Study material =>

##############################

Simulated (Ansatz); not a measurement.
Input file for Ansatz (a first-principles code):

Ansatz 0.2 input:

##############################

Work task => Your task is to return the full listing exactly as it was given.

Reply =>
Simulated (Ansatz); not a measurement.
Input file for Ansatz (a first-principles code):

Ansatz 0.2 input:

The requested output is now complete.